- **Activity**:
The answer must be the full listing, restated word for word.

- **Dataset**:
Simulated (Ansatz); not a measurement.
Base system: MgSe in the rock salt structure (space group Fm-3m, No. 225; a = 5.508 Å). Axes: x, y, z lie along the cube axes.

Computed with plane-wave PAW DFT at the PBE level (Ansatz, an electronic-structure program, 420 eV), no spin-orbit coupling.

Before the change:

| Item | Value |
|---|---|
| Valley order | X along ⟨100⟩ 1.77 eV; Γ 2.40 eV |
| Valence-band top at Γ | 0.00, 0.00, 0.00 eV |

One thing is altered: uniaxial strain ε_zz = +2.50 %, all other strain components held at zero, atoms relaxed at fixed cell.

- **Problem solution**:
Simulated (Ansatz); not a measurement.
Base system: MgSe in the rock salt structure (space group Fm-3m, No. 225; a = 5.508 Å). Axes: x, y, z lie along the cube axes.

Computed with plane-wave PAW DFT at the PBE level (Ansatz, an electronic-structure program, 420 eV), no spin-orbit coupling.

Before the change:

| Item | Value |
|---|---|
| Valley order | X along ⟨100⟩ 1.77 eV; Γ 2.40 eV |
| Valence-band top at Γ | 0.00, 0.00, 0.00 eV |

One thing is altered: uniaxial strain ε_zz = +2.50 %, all other strain components held at zero, atoms relaxed at fixed cell.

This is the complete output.